++++++++
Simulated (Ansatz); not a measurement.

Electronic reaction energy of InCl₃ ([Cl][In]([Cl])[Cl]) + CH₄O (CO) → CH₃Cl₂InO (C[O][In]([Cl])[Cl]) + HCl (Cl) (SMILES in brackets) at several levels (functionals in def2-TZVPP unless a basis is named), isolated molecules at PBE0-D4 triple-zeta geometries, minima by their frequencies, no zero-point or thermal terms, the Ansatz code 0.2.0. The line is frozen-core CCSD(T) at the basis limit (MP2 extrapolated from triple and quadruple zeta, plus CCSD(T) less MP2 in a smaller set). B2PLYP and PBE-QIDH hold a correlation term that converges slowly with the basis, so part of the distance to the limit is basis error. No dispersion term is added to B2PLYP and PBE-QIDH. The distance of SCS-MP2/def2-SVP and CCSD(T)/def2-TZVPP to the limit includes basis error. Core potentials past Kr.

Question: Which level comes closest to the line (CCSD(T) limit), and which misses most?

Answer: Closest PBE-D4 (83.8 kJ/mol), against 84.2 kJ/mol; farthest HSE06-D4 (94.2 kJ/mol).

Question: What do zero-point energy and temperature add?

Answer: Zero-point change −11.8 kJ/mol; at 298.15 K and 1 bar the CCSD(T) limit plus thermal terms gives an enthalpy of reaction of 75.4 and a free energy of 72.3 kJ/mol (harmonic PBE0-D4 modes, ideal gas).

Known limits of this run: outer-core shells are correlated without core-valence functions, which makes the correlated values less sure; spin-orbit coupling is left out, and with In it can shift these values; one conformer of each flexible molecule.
++++++++

_Work item_. Up to and including the line with "Electronic reaction energy", print every line of the material above, starting from its first line, exactly.

_Your response_.
Simulated (Ansatz); not a measurement.

Electronic reaction energy of InCl₃ ([Cl][In]([Cl])[Cl]) + CH₄O (CO) → CH₃Cl₂InO (C[O][In]([Cl])[Cl]) + HCl (Cl) (SMILES in brackets) at several levels (functionals in def2-TZVPP unless a basis is named), isolated molecules at PBE0-D4 triple-zeta geometries, minima by their frequencies, no zero-point or thermal terms, the Ansatz code 0.2.0. The line is frozen-core CCSD(T) at the basis limit (MP2 extrapolated from triple and quadruple zeta, plus CCSD(T) less MP2 in a smaller set). B2PLYP and PBE-QIDH hold a correlation term that converges slowly with the basis, so part of the distance to the limit is basis error. No dispersion term is added to B2PLYP and PBE-QIDH. The distance of SCS-MP2/def2-SVP and CCSD(T)/def2-TZVPP to the limit includes basis error. Core potentials past Kr.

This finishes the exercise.